--- Work order ---
Output the data in full. Keep every entry exactly as written.

--- START ---

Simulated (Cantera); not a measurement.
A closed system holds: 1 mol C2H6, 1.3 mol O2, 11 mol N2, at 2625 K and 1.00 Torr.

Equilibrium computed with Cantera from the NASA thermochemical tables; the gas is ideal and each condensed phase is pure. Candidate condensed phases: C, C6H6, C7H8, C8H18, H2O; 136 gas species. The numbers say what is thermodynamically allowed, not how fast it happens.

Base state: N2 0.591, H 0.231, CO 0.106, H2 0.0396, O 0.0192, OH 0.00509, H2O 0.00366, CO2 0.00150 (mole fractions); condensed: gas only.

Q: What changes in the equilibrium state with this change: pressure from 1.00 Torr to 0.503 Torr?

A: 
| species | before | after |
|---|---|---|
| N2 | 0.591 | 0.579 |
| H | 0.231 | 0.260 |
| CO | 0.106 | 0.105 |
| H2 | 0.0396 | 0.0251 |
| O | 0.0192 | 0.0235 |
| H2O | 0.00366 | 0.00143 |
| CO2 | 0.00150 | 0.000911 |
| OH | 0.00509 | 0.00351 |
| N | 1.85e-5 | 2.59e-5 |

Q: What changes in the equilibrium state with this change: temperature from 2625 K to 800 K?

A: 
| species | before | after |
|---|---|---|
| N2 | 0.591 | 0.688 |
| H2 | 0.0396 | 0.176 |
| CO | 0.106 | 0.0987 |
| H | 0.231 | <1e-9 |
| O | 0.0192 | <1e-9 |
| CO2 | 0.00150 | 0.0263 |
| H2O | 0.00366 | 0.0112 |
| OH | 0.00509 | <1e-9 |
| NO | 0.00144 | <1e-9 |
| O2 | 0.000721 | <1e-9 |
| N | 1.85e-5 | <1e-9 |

--- END ---

--- Written solution ---
Simulated (Cantera); not a measurement.
A closed system holds: 1 mol C2H6, 1.3 mol O2, 11 mol N2, at 2625 K and 1.00 Torr.

Equilibrium computed with Cantera from the NASA thermochemical tables; the gas is ideal and each condensed phase is pure. Candidate condensed phases: C, C6H6, C7H8, C8H18, H2O; 136 gas species. The numbers say what is thermodynamically allowed, not how fast it happens.

Base state: N2 0.591, H 0.231, CO 0.106, H2 0.0396, O 0.0192, OH 0.00509, H2O 0.00366, CO2 0.00150 (mole fractions); condensed: gas only.

Q: What changes in the equilibrium state with this change: pressure from 1.00 Torr to 0.503 Torr?

A: 
| species | before | after |
|---|---|---|
| N2 | 0.591 | 0.579 |
| H | 0.231 | 0.260 |
| CO | 0.106 | 0.105 |
| H2 | 0.0396 | 0.0251 |
| O | 0.0192 | 0.0235 |
| H2O | 0.00366 | 0.00143 |
| CO2 | 0.00150 | 0.000911 |
| OH | 0.00509 | 0.00351 |
| N | 1.85e-5 | 2.59e-5 |

Q: What changes in the equilibrium state with this change: temperature from 2625 K to 800 K?

A: 
| species | before | after |
|---|---|---|
| N2 | 0.591 | 0.688 |
| H2 | 0.0396 | 0.176 |
| CO | 0.106 | 0.0987 |
| H | 0.231 | <1e-9 |
| O | 0.0192 | <1e-9 |
| CO2 | 0.00150 | 0.0263 |
| H2O | 0.00366 | 0.0112 |
| OH | 0.00509 | <1e-9 |
| NO | 0.00144 | <1e-9 |
| O2 | 0.000721 | <1e-9 |
| N | 1.85e-5 | <1e-9 |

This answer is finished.